- **Data extracts**:
---*---

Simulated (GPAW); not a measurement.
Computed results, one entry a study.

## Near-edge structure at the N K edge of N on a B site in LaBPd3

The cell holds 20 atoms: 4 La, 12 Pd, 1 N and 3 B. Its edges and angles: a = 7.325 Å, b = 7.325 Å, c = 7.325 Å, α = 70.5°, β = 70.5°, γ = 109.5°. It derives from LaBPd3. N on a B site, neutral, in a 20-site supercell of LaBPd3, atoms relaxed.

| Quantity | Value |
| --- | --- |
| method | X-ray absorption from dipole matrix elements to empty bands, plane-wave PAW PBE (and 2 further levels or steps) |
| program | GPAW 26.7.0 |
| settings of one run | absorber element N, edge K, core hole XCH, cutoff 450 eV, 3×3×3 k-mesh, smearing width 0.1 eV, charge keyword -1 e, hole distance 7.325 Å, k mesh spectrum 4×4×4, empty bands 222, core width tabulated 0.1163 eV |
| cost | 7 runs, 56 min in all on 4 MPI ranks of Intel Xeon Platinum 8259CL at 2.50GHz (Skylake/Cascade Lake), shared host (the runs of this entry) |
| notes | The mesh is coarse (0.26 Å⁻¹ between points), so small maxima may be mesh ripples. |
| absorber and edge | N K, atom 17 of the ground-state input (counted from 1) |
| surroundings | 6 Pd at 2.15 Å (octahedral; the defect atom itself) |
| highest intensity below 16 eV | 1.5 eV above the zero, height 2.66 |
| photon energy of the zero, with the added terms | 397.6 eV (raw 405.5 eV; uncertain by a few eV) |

---*---

- **Task item**: Beginning at the first line of the records, retype exactly every line up to and including the one with "height 2.66 |".

- **Task output**:
Simulated (GPAW); not a measurement.
Computed results, one entry a study.

## Near-edge structure at the N K edge of N on a B site in LaBPd3

The cell holds 20 atoms: 4 La, 12 Pd, 1 N and 3 B. Its edges and angles: a = 7.325 Å, b = 7.325 Å, c = 7.325 Å, α = 70.5°, β = 70.5°, γ = 109.5°. It derives from LaBPd3. N on a B site, neutral, in a 20-site supercell of LaBPd3, atoms relaxed.

| Quantity | Value |
| --- | --- |
| method | X-ray absorption from dipole matrix elements to empty bands, plane-wave PAW PBE (and 2 further levels or steps) |
| program | GPAW 26.7.0 |
| settings of one run | absorber element N, edge K, core hole XCH, cutoff 450 eV, 3×3×3 k-mesh, smearing width 0.1 eV, charge keyword -1 e, hole distance 7.325 Å, k mesh spectrum 4×4×4, empty bands 222, core width tabulated 0.1163 eV |
| cost | 7 runs, 56 min in all on 4 MPI ranks of Intel Xeon Platinum 8259CL at 2.50GHz (Skylake/Cascade Lake), shared host (the runs of this entry) |
| notes | The mesh is coarse (0.26 Å⁻¹ between points), so small maxima may be mesh ripples. |
| absorber and edge | N K, atom 17 of the ground-state input (counted from 1) |
| surroundings | 6 Pd at 2.15 Å (octahedral; the defect atom itself) |
| highest intensity below 16 eV | 1.5 eV above the zero, height 2.66 |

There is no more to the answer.